*** DATA FOR REVIEW ***

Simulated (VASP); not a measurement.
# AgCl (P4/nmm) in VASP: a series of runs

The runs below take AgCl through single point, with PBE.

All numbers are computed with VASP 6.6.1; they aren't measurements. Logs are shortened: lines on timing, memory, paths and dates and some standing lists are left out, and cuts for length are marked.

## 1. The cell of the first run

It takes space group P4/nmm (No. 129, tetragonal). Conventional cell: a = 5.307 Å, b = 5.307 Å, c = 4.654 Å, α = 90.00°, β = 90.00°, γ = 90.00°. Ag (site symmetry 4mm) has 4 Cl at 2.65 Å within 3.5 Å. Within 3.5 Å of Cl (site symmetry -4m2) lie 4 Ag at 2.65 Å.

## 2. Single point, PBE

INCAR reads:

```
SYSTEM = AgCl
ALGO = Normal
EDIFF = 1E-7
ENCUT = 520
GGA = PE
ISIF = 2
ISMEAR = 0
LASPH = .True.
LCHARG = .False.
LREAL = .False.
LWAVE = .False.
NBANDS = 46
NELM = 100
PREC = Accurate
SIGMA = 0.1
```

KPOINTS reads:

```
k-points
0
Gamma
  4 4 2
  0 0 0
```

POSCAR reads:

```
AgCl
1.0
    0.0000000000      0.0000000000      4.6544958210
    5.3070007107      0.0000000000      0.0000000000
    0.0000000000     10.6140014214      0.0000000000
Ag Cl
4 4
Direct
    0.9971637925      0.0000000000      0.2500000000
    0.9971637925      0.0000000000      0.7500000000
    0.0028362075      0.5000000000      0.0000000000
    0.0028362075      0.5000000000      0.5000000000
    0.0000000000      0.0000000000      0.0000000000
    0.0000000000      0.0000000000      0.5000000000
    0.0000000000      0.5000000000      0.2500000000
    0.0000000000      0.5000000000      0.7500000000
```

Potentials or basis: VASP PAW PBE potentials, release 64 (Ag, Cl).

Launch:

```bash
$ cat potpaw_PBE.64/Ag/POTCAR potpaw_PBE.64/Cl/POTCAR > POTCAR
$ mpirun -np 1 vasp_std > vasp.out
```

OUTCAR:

***

» **WORK ORDER**
In the listing above, the lines from the one containing "The runs below" through the one containing "## 1. The cell of the first run" must be set down exactly, with no other lines.

» **EXERCISE OUTPUT**
The runs below take AgCl through single point, with PBE.

All numbers are computed with VASP 6.6.1; they aren't measurements. Logs are shortened: lines on timing, memory, paths and dates and some standing lists are left out, and cuts for length are marked.

## 1. The cell of the first run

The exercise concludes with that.